Repeat each line of the material below without change.

**** Data excerpts

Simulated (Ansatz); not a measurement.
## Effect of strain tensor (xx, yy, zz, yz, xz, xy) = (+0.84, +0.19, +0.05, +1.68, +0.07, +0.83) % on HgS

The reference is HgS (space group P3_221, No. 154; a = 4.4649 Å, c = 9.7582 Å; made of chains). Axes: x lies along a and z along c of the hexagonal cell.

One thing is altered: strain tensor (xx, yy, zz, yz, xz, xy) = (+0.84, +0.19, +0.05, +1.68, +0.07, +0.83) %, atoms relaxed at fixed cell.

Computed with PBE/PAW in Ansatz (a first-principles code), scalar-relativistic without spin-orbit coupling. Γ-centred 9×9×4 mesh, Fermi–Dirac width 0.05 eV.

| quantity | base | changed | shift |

********

# Written reply
Simulated (Ansatz); not a measurement.
## Effect of strain tensor (xx, yy, zz, yz, xz, xy) = (+0.84, +0.19, +0.05, +1.68, +0.07, +0.83) % on HgS

The reference is HgS (space group P3_221, No. 154; a = 4.4649 Å, c = 9.7582 Å; made of chains). Axes: x lies along a and z along c of the hexagonal cell.

One thing is altered: strain tensor (xx, yy, zz, yz, xz, xy) = (+0.84, +0.19, +0.05, +1.68, +0.07, +0.83) %, atoms relaxed at fixed cell.

Computed with PBE/PAW in Ansatz (a first-principles code), scalar-relativistic without spin-orbit coupling. Γ-centred 9×9×4 mesh, Fermi–Dirac width 0.05 eV.

| quantity | base | changed | shift |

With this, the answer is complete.